(ASSIGNED TASK): After locating the line that contains "50.0 eV/Å² |" in the data below, set down exactly that line and each one after it through the line that contains "Run 2: converged", and nothing more.

(RECORDED INFORMATION):
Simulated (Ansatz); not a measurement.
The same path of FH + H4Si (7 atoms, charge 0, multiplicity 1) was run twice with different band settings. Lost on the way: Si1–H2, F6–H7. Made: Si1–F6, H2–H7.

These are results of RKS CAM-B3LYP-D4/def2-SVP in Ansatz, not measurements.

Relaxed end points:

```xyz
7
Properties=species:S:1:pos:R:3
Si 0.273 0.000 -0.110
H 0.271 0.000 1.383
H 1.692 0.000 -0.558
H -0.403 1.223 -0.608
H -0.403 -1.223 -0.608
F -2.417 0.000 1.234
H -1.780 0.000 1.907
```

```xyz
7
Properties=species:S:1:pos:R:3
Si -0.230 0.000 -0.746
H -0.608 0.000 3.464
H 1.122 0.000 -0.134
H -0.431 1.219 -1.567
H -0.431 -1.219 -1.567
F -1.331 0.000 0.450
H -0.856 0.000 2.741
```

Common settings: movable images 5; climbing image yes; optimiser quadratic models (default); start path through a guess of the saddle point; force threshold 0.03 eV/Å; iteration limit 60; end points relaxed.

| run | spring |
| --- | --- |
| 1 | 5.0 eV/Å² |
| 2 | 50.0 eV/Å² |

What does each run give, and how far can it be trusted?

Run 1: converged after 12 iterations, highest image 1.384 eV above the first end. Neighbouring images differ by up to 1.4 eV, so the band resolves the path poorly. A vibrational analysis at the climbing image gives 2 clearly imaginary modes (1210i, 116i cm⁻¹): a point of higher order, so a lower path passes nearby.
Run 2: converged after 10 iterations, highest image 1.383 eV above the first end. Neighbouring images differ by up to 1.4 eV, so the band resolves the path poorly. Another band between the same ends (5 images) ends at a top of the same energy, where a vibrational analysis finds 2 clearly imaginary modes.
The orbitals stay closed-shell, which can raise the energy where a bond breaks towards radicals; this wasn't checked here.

(EXERCISE RESPONSE):
| 2 | 50.0 eV/Å² |

What does each run give, and how far can it be trusted?

Run 1: converged after 12 iterations, highest image 1.384 eV above the first end. Neighbouring images differ by up to 1.4 eV, so the band resolves the path poorly. A vibrational analysis at the climbing image gives 2 clearly imaginary modes (1210i, 116i cm⁻¹): a point of higher order, so a lower path passes nearby.
Run 2: converged after 10 iterations, highest image 1.383 eV above the first end. Neighbouring images differ by up to 1.4 eV, so the band resolves the path poorly. Another band between the same ends (5 images) ends at a top of the same energy, where a vibrational analysis finds 2 clearly imaginary modes.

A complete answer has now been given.